◆ ◆ ◆ ◆ ◆

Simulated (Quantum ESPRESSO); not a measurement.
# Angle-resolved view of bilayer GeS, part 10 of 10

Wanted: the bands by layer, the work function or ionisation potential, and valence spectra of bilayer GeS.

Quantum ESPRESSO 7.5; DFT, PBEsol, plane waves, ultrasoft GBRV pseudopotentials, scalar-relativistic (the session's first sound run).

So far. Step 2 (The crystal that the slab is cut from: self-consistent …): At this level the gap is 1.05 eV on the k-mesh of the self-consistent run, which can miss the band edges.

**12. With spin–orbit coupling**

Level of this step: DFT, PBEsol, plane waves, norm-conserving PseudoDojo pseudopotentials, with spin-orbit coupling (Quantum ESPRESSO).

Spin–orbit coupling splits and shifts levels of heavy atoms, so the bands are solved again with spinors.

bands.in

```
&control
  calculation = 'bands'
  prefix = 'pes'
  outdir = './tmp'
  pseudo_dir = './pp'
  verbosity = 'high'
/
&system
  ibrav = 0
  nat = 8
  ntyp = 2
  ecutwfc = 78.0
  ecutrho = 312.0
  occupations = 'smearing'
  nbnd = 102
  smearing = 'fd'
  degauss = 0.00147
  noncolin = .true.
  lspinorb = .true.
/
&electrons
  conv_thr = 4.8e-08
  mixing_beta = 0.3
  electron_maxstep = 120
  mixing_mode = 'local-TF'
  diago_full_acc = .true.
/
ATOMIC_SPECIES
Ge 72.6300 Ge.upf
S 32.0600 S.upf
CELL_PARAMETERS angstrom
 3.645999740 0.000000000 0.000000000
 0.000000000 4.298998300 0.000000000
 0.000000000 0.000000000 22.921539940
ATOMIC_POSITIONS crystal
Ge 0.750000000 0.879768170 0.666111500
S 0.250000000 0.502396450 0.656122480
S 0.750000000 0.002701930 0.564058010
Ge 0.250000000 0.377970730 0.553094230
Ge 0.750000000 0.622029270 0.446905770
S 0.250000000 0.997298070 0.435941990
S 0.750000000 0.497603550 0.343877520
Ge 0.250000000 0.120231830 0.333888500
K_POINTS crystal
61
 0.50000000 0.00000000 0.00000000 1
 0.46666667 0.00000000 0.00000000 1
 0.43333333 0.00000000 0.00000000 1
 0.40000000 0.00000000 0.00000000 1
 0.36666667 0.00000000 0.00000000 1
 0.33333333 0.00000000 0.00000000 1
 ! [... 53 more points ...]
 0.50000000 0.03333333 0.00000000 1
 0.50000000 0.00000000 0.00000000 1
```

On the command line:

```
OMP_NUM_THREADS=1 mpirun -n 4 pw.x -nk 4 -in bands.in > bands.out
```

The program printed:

◆ ◆ ◆ ◆ ◆

# WORK ITEM
Keeping every character as it is, restate the lines above that run from the line with "Wanted: the bands" through the line with "With spin–orbit coupling**", both included, and nothing else.

# TASK SOLUTION
Wanted: the bands by layer, the work function or ionisation potential, and valence spectra of bilayer GeS.

Quantum ESPRESSO 7.5; DFT, PBEsol, plane waves, ultrasoft GBRV pseudopotentials, scalar-relativistic (the session's first sound run).

So far. Step 2 (The crystal that the slab is cut from: self-consistent …): At this level the gap is 1.05 eV on the k-mesh of the self-consistent run, which can miss the band edges.

**12. With spin–orbit coupling**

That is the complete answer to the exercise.